• **ACTION ITEM**: Restate word for word every line from the top of the data below down through the line that holds "### Step 1. The structure to begin with".

• **DATASET**:
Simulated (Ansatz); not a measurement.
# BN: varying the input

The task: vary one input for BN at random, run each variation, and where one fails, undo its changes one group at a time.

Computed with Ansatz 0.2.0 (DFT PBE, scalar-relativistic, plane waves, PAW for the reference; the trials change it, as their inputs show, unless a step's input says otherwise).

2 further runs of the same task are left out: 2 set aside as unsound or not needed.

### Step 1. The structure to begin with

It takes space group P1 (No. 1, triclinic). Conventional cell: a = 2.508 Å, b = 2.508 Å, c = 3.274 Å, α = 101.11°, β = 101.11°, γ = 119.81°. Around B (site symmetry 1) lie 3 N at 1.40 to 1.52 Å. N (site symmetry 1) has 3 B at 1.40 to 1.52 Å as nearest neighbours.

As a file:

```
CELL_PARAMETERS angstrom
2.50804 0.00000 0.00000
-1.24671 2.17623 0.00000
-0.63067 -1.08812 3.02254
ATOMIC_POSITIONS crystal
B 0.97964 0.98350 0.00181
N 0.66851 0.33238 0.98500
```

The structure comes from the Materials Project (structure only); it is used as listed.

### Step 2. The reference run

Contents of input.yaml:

• **EXERCISE RESULT**:
Simulated (Ansatz); not a measurement.
# BN: varying the input

The task: vary one input for BN at random, run each variation, and where one fails, undo its changes one group at a time.

Computed with Ansatz 0.2.0 (DFT PBE, scalar-relativistic, plane waves, PAW for the reference; the trials change it, as their inputs show, unless a step's input says otherwise).

2 further runs of the same task are left out: 2 set aside as unsound or not needed.

### Step 1. The structure to begin with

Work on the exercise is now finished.